> **Excerpted data**:
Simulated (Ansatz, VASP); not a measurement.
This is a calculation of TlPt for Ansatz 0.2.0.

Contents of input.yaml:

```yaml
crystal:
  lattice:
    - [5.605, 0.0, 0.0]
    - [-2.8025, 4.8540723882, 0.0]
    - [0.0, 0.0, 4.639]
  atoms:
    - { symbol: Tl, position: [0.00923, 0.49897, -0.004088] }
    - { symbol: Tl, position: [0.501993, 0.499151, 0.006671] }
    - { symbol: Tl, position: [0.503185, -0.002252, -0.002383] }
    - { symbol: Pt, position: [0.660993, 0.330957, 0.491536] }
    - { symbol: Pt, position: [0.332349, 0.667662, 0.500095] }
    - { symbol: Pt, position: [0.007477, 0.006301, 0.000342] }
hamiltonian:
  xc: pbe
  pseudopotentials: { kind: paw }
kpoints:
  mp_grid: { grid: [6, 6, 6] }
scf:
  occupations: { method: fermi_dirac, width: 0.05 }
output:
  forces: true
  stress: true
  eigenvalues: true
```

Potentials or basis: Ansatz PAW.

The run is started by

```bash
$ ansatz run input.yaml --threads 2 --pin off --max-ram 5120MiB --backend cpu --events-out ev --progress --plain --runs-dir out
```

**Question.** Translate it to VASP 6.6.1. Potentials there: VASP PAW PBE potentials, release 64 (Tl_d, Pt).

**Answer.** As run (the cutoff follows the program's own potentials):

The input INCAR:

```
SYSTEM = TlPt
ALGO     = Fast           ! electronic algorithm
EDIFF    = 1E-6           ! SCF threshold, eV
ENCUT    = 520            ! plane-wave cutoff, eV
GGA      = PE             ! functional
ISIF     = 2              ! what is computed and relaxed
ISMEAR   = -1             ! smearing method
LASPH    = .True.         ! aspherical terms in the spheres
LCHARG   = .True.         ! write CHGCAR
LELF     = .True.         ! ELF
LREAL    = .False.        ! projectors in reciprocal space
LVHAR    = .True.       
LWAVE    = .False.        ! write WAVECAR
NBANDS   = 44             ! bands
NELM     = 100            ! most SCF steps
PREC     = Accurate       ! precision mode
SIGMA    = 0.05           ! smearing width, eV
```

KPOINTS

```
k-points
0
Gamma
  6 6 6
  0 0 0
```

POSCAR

> **Task item**:
All lines from the beginning of the listing through the one with "64 (Tl_d, Pt)." are to be restated word for word, and only those.

> **Task response**:
Simulated (Ansatz, VASP); not a measurement.
This is a calculation of TlPt for Ansatz 0.2.0.

Contents of input.yaml:

```yaml
crystal:
  lattice:
    - [5.605, 0.0, 0.0]
    - [-2.8025, 4.8540723882, 0.0]
    - [0.0, 0.0, 4.639]
  atoms:
    - { symbol: Tl, position: [0.00923, 0.49897, -0.004088] }
    - { symbol: Tl, position: [0.501993, 0.499151, 0.006671] }
    - { symbol: Tl, position: [0.503185, -0.002252, -0.002383] }
    - { symbol: Pt, position: [0.660993, 0.330957, 0.491536] }
    - { symbol: Pt, position: [0.332349, 0.667662, 0.500095] }
    - { symbol: Pt, position: [0.007477, 0.006301, 0.000342] }
hamiltonian:
  xc: pbe
  pseudopotentials: { kind: paw }
kpoints:
  mp_grid: { grid: [6, 6, 6] }
scf:
  occupations: { method: fermi_dirac, width: 0.05 }
output:
  forces: true
  stress: true
  eigenvalues: true
```

Potentials or basis: Ansatz PAW.

The run is started by

```bash
$ ansatz run input.yaml --threads 2 --pin off --max-ram 5120MiB --backend cpu --events-out ev --progress --plain --runs-dir out
```

**Question.** Translate it to VASP 6.6.1. Potentials there: VASP PAW PBE potentials, release 64 (Tl_d, Pt).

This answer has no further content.